· · · · · · ·

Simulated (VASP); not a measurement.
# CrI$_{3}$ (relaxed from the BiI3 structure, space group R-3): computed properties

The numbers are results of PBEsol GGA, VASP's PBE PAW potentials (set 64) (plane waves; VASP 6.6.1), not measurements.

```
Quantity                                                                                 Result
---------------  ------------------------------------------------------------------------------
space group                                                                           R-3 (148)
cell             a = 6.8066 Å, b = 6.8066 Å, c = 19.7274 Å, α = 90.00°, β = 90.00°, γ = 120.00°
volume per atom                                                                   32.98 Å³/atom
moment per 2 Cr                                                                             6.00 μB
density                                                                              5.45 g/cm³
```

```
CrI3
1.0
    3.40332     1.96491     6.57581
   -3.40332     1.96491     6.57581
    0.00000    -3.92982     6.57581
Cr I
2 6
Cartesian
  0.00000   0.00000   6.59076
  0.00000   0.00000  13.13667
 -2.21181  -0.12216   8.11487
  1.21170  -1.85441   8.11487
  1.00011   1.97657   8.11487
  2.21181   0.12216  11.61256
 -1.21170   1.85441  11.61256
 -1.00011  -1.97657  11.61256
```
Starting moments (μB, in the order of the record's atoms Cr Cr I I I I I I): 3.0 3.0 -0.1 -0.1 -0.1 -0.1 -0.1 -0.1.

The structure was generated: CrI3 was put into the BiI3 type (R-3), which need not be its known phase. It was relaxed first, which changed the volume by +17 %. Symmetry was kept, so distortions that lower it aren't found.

· · · · · · ·

The output should be exactly the lines above from the line containing "The numbers are" to the line containing "Starting moments (μB, in", inclusive, with no other lines.

Written answer:
The numbers are results of PBEsol GGA, VASP's PBE PAW potentials (set 64) (plane waves; VASP 6.6.1), not measurements.

```
Quantity                                                                                 Result
---------------  ------------------------------------------------------------------------------
space group                                                                           R-3 (148)
cell             a = 6.8066 Å, b = 6.8066 Å, c = 19.7274 Å, α = 90.00°, β = 90.00°, γ = 120.00°
volume per atom                                                                   32.98 Å³/atom
moment per 2 Cr                                                                             6.00 μB
density                                                                              5.45 g/cm³
```

```
CrI3
1.0
    3.40332     1.96491     6.57581
   -3.40332     1.96491     6.57581
    0.00000    -3.92982     6.57581
Cr I
2 6
Cartesian
  0.00000   0.00000   6.59076
  0.00000   0.00000  13.13667
 -2.21181  -0.12216   8.11487
  1.21170  -1.85441   8.11487
  1.00011   1.97657   8.11487
  2.21181   0.12216  11.61256
 -1.21170   1.85441  11.61256
 -1.00011  -1.97657  11.61256
```
Starting moments (μB, in the order of the record's atoms Cr Cr I I I I I I): 3.0 3.0 -0.1 -0.1 -0.1 -0.1 -0.1 -0.1.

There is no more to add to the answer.